────

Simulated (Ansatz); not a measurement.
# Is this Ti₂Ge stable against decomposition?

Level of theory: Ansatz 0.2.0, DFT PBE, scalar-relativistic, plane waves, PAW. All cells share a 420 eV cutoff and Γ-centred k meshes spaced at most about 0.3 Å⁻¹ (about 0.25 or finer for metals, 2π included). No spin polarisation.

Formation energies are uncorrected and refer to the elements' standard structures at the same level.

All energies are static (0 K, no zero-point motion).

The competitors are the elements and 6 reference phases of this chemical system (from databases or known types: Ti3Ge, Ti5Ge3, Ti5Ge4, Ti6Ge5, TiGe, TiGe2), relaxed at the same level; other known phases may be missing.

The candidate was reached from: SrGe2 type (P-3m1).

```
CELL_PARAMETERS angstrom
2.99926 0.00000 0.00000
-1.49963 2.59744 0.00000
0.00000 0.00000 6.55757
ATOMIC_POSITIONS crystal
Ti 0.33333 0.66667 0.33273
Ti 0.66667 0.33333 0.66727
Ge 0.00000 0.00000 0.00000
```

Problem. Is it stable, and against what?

────

* Work request *
The answer is the full set of records, printed exactly as given.

* Response area *
Simulated (Ansatz); not a measurement.
# Is this Ti₂Ge stable against decomposition?

Level of theory: Ansatz 0.2.0, DFT PBE, scalar-relativistic, plane waves, PAW. All cells share a 420 eV cutoff and Γ-centred k meshes spaced at most about 0.3 Å⁻¹ (about 0.25 or finer for metals, 2π included). No spin polarisation.

Formation energies are uncorrected and refer to the elements' standard structures at the same level.

All energies are static (0 K, no zero-point motion).

The competitors are the elements and 6 reference phases of this chemical system (from databases or known types: Ti3Ge, Ti5Ge3, Ti5Ge4, Ti6Ge5, TiGe, TiGe2), relaxed at the same level; other known phases may be missing.

The candidate was reached from: SrGe2 type (P-3m1).

```
CELL_PARAMETERS angstrom
2.99926 0.00000 0.00000
-1.49963 2.59744 0.00000
0.00000 0.00000 6.55757
ATOMIC_POSITIONS crystal
Ti 0.33333 0.66667 0.33273
Ti 0.66667 0.33333 0.66727
Ge 0.00000 0.00000 0.00000
```

Problem. Is it stable, and against what?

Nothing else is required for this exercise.